ACTIVITY »
I'd like every record given again exactly, please.

LISTED RECORDS »
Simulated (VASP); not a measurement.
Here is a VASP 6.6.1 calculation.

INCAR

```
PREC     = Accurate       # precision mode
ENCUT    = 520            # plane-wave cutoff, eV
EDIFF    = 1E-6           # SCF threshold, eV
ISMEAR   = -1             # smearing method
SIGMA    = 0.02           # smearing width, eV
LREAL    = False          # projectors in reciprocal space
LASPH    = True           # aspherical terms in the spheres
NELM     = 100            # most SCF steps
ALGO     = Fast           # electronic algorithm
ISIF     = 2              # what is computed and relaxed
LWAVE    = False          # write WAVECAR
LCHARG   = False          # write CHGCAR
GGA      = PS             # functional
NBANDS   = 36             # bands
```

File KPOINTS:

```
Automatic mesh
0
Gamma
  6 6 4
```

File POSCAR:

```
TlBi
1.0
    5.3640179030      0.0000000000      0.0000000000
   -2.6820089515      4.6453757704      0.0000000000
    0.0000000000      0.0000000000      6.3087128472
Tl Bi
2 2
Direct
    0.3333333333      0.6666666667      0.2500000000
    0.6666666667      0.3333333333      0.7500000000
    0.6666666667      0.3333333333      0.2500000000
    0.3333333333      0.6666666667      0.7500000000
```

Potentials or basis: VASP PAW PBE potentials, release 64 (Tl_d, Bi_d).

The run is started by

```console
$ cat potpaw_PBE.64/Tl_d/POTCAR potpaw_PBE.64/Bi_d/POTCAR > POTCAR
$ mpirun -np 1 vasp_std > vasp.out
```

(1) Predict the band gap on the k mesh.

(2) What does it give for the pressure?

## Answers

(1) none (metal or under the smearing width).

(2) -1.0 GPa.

TASK SOLUTION »
Simulated (VASP); not a measurement.
Here is a VASP 6.6.1 calculation.

INCAR

```
PREC     = Accurate       # precision mode
ENCUT    = 520            # plane-wave cutoff, eV
EDIFF    = 1E-6           # SCF threshold, eV
ISMEAR   = -1             # smearing method
SIGMA    = 0.02           # smearing width, eV
LREAL    = False          # projectors in reciprocal space
LASPH    = True           # aspherical terms in the spheres
NELM     = 100            # most SCF steps
ALGO     = Fast           # electronic algorithm
ISIF     = 2              # what is computed and relaxed
LWAVE    = False          # write WAVECAR
LCHARG   = False          # write CHGCAR
GGA      = PS             # functional
NBANDS   = 36             # bands
```

File KPOINTS:

```
Automatic mesh
0
Gamma
  6 6 4
```

File POSCAR:

```
TlBi
1.0
    5.3640179030      0.0000000000      0.0000000000
   -2.6820089515      4.6453757704      0.0000000000
    0.0000000000      0.0000000000      6.3087128472
Tl Bi
2 2
Direct
    0.3333333333      0.6666666667      0.2500000000
    0.6666666667      0.3333333333      0.7500000000
    0.6666666667      0.3333333333      0.2500000000
    0.3333333333      0.6666666667      0.7500000000
```

Potentials or basis: VASP PAW PBE potentials, release 64 (Tl_d, Bi_d).

The run is started by

```console
$ cat potpaw_PBE.64/Tl_d/POTCAR potpaw_PBE.64/Bi_d/POTCAR > POTCAR
$ mpirun -np 1 vasp_std > vasp.out
```

(1) Predict the band gap on the k mesh.

(2) What does it give for the pressure?

## Answers

(1) none (metal or under the smearing width).

(2) -1.0 GPa.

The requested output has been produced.